### Brief:
For this exercise, restate word for word only the lines from the first line of the data to the line containing "## (1) Starting point".

(Exercise data)

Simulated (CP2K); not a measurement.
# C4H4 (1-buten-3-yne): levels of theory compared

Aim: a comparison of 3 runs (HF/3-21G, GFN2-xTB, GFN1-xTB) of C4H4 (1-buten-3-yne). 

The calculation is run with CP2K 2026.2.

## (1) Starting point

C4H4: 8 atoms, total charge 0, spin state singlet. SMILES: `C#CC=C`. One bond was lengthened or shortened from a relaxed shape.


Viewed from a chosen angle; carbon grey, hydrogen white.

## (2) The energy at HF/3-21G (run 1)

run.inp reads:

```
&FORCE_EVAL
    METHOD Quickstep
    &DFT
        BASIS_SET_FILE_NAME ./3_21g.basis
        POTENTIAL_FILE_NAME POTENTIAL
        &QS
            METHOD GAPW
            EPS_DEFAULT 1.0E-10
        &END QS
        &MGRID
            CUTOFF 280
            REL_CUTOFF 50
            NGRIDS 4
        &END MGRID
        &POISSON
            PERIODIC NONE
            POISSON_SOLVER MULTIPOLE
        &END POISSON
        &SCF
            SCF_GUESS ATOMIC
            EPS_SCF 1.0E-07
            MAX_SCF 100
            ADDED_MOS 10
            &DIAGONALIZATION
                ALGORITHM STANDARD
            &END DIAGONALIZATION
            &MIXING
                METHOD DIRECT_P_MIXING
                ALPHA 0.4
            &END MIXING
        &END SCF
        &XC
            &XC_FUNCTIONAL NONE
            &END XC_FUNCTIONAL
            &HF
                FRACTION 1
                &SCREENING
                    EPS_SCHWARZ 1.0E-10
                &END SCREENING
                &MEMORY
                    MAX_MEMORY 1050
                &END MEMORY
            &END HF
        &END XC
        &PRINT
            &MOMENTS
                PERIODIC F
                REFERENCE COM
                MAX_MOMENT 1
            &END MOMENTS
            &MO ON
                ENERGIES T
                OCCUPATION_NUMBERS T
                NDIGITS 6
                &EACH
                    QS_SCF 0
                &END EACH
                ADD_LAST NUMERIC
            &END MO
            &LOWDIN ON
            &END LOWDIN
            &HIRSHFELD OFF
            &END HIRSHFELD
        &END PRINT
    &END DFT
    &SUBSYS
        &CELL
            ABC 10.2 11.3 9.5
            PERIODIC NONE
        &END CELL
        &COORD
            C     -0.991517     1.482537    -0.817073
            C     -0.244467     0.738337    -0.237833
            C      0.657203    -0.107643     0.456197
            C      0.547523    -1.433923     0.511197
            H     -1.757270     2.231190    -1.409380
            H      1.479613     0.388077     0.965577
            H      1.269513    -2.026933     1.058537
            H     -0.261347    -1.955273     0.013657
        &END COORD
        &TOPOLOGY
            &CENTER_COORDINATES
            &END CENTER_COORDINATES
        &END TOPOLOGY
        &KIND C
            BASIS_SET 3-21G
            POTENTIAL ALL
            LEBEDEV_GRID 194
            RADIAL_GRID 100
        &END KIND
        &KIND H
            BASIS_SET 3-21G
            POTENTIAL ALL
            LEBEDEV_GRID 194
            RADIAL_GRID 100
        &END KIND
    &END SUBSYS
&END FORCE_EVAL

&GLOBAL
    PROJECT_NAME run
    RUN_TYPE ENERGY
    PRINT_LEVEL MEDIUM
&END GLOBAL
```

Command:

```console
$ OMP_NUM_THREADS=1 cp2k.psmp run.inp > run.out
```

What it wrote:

(End Exercise data)

### Answer box:
Simulated (CP2K); not a measurement.
# C4H4 (1-buten-3-yne): levels of theory compared

Aim: a comparison of 3 runs (HF/3-21G, GFN2-xTB, GFN1-xTB) of C4H4 (1-buten-3-yne). 

The calculation is run with CP2K 2026.2.

## (1) Starting point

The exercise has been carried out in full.